- Activity -
Copy the first line of the material below and every later line through the line containing "B. strain tensor", without any other output.

(Given entries)

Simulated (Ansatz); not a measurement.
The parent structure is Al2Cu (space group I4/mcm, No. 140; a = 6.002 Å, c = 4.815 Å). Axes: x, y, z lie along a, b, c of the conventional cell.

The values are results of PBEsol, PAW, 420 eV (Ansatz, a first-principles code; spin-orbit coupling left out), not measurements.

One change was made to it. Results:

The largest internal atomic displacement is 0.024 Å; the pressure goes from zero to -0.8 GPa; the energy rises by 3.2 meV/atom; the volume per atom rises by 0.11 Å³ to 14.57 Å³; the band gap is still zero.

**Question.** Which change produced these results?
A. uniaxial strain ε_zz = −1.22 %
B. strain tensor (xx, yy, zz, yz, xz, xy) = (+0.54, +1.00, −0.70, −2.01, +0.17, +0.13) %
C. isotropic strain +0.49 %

(End Given entries)

- Answer section -
Simulated (Ansatz); not a measurement.
The parent structure is Al2Cu (space group I4/mcm, No. 140; a = 6.002 Å, c = 4.815 Å). Axes: x, y, z lie along a, b, c of the conventional cell.

The values are results of PBEsol, PAW, 420 eV (Ansatz, a first-principles code; spin-orbit coupling left out), not measurements.

One change was made to it. Results:

The largest internal atomic displacement is 0.024 Å; the pressure goes from zero to -0.8 GPa; the energy rises by 3.2 meV/atom; the volume per atom rises by 0.11 Å³ to 14.57 Å³; the band gap is still zero.

**Question.** Which change produced these results?
A. uniaxial strain ε_zz = −1.22 %
B. strain tensor (xx, yy, zz, yz, xz, xy) = (+0.54, +1.00, −0.70, −2.01, +0.17, +0.13) %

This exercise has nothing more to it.